### Assignment
Word for word, restate the entries below from their first line through the line that contains "- Energy extrapolated".

### Extracted data
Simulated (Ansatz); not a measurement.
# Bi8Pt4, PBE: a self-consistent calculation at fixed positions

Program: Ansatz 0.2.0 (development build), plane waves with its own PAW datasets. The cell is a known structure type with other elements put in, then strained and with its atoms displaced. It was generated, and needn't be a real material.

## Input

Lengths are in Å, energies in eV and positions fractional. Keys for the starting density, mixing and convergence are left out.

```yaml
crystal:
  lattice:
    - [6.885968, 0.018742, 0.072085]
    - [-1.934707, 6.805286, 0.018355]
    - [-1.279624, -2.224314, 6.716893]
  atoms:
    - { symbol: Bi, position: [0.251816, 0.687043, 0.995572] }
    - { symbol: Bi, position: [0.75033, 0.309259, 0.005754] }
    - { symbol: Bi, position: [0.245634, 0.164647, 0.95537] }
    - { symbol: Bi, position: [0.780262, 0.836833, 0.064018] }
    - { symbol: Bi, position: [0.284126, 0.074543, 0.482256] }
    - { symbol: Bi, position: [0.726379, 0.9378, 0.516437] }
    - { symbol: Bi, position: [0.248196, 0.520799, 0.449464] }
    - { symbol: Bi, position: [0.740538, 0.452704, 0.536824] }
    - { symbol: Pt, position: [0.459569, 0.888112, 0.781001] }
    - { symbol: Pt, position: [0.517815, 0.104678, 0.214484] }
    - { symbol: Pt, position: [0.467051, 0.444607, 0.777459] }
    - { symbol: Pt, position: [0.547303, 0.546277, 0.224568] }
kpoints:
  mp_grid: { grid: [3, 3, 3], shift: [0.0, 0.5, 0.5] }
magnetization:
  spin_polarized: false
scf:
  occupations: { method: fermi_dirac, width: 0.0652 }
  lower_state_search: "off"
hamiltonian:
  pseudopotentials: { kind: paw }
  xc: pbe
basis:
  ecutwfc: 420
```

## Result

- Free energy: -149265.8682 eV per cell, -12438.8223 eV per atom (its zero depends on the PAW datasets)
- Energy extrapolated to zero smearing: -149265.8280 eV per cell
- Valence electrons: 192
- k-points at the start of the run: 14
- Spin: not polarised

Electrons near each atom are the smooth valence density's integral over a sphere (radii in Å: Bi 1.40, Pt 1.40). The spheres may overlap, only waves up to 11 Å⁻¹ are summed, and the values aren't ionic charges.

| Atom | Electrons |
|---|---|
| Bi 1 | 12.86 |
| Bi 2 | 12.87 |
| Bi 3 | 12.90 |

### Problem solution
Simulated (Ansatz); not a measurement.
# Bi8Pt4, PBE: a self-consistent calculation at fixed positions

Program: Ansatz 0.2.0 (development build), plane waves with its own PAW datasets. The cell is a known structure type with other elements put in, then strained and with its atoms displaced. It was generated, and needn't be a real material.

## Input

Lengths are in Å, energies in eV and positions fractional. Keys for the starting density, mixing and convergence are left out.

```yaml
crystal:
  lattice:
    - [6.885968, 0.018742, 0.072085]
    - [-1.934707, 6.805286, 0.018355]
    - [-1.279624, -2.224314, 6.716893]
  atoms:
    - { symbol: Bi, position: [0.251816, 0.687043, 0.995572] }
    - { symbol: Bi, position: [0.75033, 0.309259, 0.005754] }
    - { symbol: Bi, position: [0.245634, 0.164647, 0.95537] }
    - { symbol: Bi, position: [0.780262, 0.836833, 0.064018] }
    - { symbol: Bi, position: [0.284126, 0.074543, 0.482256] }
    - { symbol: Bi, position: [0.726379, 0.9378, 0.516437] }
    - { symbol: Bi, position: [0.248196, 0.520799, 0.449464] }
    - { symbol: Bi, position: [0.740538, 0.452704, 0.536824] }
    - { symbol: Pt, position: [0.459569, 0.888112, 0.781001] }
    - { symbol: Pt, position: [0.517815, 0.104678, 0.214484] }
    - { symbol: Pt, position: [0.467051, 0.444607, 0.777459] }
    - { symbol: Pt, position: [0.547303, 0.546277, 0.224568] }
kpoints:
  mp_grid: { grid: [3, 3, 3], shift: [0.0, 0.5, 0.5] }
magnetization:
  spin_polarized: false
scf:
  occupations: { method: fermi_dirac, width: 0.0652 }
  lower_state_search: "off"
hamiltonian:
  pseudopotentials: { kind: paw }
  xc: pbe
basis:
  ecutwfc: 420
```

## Result

- Free energy: -149265.8682 eV per cell, -12438.8223 eV per atom (its zero depends on the PAW datasets)
- Energy extrapolated to zero smearing: -149265.8280 eV per cell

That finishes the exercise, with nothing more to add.